------ Given entries ------
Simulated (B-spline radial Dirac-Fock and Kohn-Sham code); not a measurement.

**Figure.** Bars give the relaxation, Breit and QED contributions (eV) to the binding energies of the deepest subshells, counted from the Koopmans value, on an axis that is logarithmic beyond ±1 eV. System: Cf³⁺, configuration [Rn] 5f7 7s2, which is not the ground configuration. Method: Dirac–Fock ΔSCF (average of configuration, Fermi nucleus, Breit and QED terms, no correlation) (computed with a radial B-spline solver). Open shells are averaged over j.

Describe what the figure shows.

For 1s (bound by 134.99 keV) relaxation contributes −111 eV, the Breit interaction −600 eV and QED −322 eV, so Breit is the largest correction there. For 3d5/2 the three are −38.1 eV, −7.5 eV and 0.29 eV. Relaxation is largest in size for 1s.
------

◆ Work order ◆
Write out exactly the lines between the start of the entries and the line containing "Describe what the figure shows.", including that line and the first one.

◆ Written reply ◆
Simulated (B-spline radial Dirac-Fock and Kohn-Sham code); not a measurement.

**Figure.** Bars give the relaxation, Breit and QED contributions (eV) to the binding energies of the deepest subshells, counted from the Koopmans value, on an axis that is logarithmic beyond ±1 eV. System: Cf³⁺, configuration [Rn] 5f7 7s2, which is not the ground configuration. Method: Dirac–Fock ΔSCF (average of configuration, Fermi nucleus, Breit and QED terms, no correlation) (computed with a radial B-spline solver). Open shells are averaged over j.

Describe what the figure shows.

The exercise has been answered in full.